── Records provided

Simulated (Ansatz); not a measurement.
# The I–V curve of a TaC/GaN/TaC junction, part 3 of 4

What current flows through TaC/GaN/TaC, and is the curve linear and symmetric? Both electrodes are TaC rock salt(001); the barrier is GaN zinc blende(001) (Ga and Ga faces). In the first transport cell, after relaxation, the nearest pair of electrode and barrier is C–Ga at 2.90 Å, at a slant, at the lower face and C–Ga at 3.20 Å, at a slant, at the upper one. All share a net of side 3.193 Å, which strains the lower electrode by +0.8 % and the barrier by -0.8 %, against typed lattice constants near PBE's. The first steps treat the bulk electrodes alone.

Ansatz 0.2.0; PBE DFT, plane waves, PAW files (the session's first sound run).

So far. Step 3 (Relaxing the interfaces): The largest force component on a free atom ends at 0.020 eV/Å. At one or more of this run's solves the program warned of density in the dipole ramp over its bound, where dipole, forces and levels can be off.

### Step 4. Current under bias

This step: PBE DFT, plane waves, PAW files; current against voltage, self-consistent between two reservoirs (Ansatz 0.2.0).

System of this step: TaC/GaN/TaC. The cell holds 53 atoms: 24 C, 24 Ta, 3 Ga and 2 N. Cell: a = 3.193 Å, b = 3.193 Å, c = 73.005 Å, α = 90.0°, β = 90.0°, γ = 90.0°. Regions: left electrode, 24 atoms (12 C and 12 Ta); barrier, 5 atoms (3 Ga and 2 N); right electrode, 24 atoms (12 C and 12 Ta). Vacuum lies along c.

────

#### Activity
Set down, exactly as they stand above, the lines starting with the line with "So far. Step" and going on through the line with "This step: PBE", and no others.

#### Exercise answer
So far. Step 3 (Relaxing the interfaces): The largest force component on a free atom ends at 0.020 eV/Å. At one or more of this run's solves the program warned of density in the dipole ramp over its bound, where dipole, forces and levels can be off.

### Step 4. Current under bias

This step: PBE DFT, plane waves, PAW files; current against voltage, self-consistent between two reservoirs (Ansatz 0.2.0).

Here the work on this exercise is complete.